→ Work order: Could you return the entire listing below exactly as written?

---------- Extracted records

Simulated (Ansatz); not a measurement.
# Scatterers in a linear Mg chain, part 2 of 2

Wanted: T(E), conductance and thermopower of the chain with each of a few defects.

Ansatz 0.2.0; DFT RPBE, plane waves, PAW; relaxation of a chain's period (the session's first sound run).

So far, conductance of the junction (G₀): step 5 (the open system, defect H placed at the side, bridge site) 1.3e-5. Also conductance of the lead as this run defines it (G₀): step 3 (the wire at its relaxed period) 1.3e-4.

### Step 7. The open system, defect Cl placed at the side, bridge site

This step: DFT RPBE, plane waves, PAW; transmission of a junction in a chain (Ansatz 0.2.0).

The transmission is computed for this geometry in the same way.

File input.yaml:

--------------------

→ Response box:
Simulated (Ansatz); not a measurement.
# Scatterers in a linear Mg chain, part 2 of 2

Wanted: T(E), conductance and thermopower of the chain with each of a few defects.

Ansatz 0.2.0; DFT RPBE, plane waves, PAW; relaxation of a chain's period (the session's first sound run).

So far, conductance of the junction (G₀): step 5 (the open system, defect H placed at the side, bridge site) 1.3e-5. Also conductance of the lead as this run defines it (G₀): step 3 (the wire at its relaxed period) 1.3e-4.

### Step 7. The open system, defect Cl placed at the side, bridge site

This step: DFT RPBE, plane waves, PAW; transmission of a junction in a chain (Ansatz 0.2.0).

The transmission is computed for this geometry in the same way.

File input.yaml:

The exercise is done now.